--------------------

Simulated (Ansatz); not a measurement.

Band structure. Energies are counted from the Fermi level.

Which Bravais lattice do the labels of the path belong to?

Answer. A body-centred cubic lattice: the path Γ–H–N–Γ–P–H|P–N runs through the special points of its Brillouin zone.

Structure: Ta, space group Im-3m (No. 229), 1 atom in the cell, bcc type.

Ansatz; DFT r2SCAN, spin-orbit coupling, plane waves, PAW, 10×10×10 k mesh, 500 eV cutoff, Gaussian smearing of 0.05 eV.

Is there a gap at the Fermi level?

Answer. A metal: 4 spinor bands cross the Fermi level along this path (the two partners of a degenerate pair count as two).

--------------------

BRIEF:
Every record must be transcribed precisely, down to the last character.

TASK ANSWER:
Simulated (Ansatz); not a measurement.

Band structure. Energies are counted from the Fermi level.

Which Bravais lattice do the labels of the path belong to?

Answer. A body-centred cubic lattice: the path Γ–H–N–Γ–P–H|P–N runs through the special points of its Brillouin zone.

Structure: Ta, space group Im-3m (No. 229), 1 atom in the cell, bcc type.

Ansatz; DFT r2SCAN, spin-orbit coupling, plane waves, PAW, 10×10×10 k mesh, 500 eV cutoff, Gaussian smearing of 0.05 eV.

Is there a gap at the Fermi level?

Answer. A metal: 4 spinor bands cross the Fermi level along this path (the two partners of a degenerate pair count as two).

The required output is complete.